REQUIREMENT.
Each entry below is to be copied verbatim, with no line missing.

RECORDS SUPPLIED.
+ + + + + + +
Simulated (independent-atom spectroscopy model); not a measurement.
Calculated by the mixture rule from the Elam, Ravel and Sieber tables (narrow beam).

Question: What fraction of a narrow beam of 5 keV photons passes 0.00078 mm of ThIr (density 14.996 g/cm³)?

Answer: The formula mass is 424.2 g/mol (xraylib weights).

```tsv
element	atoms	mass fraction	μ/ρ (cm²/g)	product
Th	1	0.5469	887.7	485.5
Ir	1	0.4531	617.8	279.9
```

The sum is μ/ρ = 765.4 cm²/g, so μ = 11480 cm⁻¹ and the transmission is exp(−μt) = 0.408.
+ + + + + + +

ANSWER SECTION.
Simulated (independent-atom spectroscopy model); not a measurement.
Calculated by the mixture rule from the Elam, Ravel and Sieber tables (narrow beam).

Question: What fraction of a narrow beam of 5 keV photons passes 0.00078 mm of ThIr (density 14.996 g/cm³)?

Answer: The formula mass is 424.2 g/mol (xraylib weights).

```tsv
element	atoms	mass fraction	μ/ρ (cm²/g)	product
Th	1	0.5469	887.7	485.5
Ir	1	0.4531	617.8	279.9
```

The sum is μ/ρ = 765.4 cm²/g, so μ = 11480 cm⁻¹ and the transmission is exp(−μt) = 0.408.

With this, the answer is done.